Action item:
Reproduce each entry exactly as written.

[[ Extracted records open ]]
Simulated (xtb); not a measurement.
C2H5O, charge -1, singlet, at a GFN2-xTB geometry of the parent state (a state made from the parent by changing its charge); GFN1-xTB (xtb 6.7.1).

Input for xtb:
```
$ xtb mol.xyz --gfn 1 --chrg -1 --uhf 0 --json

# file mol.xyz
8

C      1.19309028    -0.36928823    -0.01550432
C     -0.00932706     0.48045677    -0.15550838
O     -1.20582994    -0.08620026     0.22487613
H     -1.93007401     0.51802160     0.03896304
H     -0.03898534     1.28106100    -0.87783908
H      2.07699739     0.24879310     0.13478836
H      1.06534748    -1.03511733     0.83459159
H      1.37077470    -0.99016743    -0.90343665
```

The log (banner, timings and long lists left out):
[[ Extracted records closed ]]

Your solution:
Simulated (xtb); not a measurement.
C2H5O, charge -1, singlet, at a GFN2-xTB geometry of the parent state (a state made from the parent by changing its charge); GFN1-xTB (xtb 6.7.1).

Input for xtb:
```
$ xtb mol.xyz --gfn 1 --chrg -1 --uhf 0 --json

# file mol.xyz
8

C      1.19309028    -0.36928823    -0.01550432
C     -0.00932706     0.48045677    -0.15550838
O     -1.20582994    -0.08620026     0.22487613
H     -1.93007401     0.51802160     0.03896304
H     -0.03898534     1.28106100    -0.87783908
H      2.07699739     0.24879310     0.13478836
H      1.06534748    -1.03511733     0.83459159
H      1.37077470    -0.99016743    -0.90343665
```

The log (banner, timings and long lists left out):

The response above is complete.